● **Brief**:
Restate word for word every line from the top of the data below down through the line that holds "## Step 2: Optimising".

====== Dataset extract

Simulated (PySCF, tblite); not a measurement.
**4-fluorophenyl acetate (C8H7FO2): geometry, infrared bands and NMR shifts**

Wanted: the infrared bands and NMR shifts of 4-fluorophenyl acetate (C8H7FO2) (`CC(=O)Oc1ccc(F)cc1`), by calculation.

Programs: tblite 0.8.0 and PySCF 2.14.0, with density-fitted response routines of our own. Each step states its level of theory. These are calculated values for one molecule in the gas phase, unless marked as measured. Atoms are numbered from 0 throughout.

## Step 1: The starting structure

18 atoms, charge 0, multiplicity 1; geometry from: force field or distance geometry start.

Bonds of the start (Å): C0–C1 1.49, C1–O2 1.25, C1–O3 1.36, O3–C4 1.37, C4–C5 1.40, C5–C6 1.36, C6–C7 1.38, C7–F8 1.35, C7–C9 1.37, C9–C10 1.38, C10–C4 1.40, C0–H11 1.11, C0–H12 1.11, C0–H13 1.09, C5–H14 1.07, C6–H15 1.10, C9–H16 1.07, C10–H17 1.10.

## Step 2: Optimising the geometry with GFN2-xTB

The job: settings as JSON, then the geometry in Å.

============

● **Task response**:
Simulated (PySCF, tblite); not a measurement.
**4-fluorophenyl acetate (C8H7FO2): geometry, infrared bands and NMR shifts**

Wanted: the infrared bands and NMR shifts of 4-fluorophenyl acetate (C8H7FO2) (`CC(=O)Oc1ccc(F)cc1`), by calculation.

Programs: tblite 0.8.0 and PySCF 2.14.0, with density-fitted response routines of our own. Each step states its level of theory. These are calculated values for one molecule in the gas phase, unless marked as measured. Atoms are numbered from 0 throughout.

## Step 1: The starting structure

18 atoms, charge 0, multiplicity 1; geometry from: force field or distance geometry start.

Bonds of the start (Å): C0–C1 1.49, C1–O2 1.25, C1–O3 1.36, O3–C4 1.37, C4–C5 1.40, C5–C6 1.36, C6–C7 1.38, C7–F8 1.35, C7–C9 1.37, C9–C10 1.38, C10–C4 1.40, C0–H11 1.11, C0–H12 1.11, C0–H13 1.09, C5–H14 1.07, C6–H15 1.10, C9–H16 1.07, C10–H17 1.10.

## Step 2: Optimising the geometry with GFN2-xTB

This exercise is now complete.